**Work instruction:** Word for word, set down the listing that appears after this line.

>>>>

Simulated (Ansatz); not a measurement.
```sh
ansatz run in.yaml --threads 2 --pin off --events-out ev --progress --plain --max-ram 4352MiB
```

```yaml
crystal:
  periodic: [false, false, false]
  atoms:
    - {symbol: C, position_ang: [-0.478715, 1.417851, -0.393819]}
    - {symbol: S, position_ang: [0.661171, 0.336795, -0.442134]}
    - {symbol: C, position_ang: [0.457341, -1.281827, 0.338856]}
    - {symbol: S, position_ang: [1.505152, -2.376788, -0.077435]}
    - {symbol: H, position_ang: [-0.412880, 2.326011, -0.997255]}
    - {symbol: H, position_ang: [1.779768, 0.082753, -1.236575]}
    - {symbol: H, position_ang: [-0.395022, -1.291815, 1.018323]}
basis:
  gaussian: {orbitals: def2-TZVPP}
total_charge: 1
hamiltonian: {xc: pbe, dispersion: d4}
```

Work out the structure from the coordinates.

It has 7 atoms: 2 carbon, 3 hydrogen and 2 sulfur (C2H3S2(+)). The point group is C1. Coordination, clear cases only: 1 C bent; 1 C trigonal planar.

<<<<

**Response:**
Simulated (Ansatz); not a measurement.
```sh
ansatz run in.yaml --threads 2 --pin off --events-out ev --progress --plain --max-ram 4352MiB
```

```yaml
crystal:
  periodic: [false, false, false]
  atoms:
    - {symbol: C, position_ang: [-0.478715, 1.417851, -0.393819]}
    - {symbol: S, position_ang: [0.661171, 0.336795, -0.442134]}
    - {symbol: C, position_ang: [0.457341, -1.281827, 0.338856]}
    - {symbol: S, position_ang: [1.505152, -2.376788, -0.077435]}
    - {symbol: H, position_ang: [-0.412880, 2.326011, -0.997255]}
    - {symbol: H, position_ang: [1.779768, 0.082753, -1.236575]}
    - {symbol: H, position_ang: [-0.395022, -1.291815, 1.018323]}
basis:
  gaussian: {orbitals: def2-TZVPP}
total_charge: 1
hamiltonian: {xc: pbe, dispersion: d4}
```

Work out the structure from the coordinates.

It has 7 atoms: 2 carbon, 3 hydrogen and 2 sulfur (C2H3S2(+)). The point group is C1. Coordination, clear cases only: 1 C bent; 1 C trigonal planar.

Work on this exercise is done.